=== Record set ===
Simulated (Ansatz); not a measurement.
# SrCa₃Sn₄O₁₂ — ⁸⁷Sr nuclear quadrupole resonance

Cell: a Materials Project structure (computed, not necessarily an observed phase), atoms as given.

=== Work task ===
Each line in the listing needs to be copied exactly.

=== Solution ===
Simulated (Ansatz); not a measurement.
# SrCa₃Sn₄O₁₂ — ⁸⁷Sr nuclear quadrupole resonance

Cell: a Materials Project structure (computed, not necessarily an observed phase), atoms as given.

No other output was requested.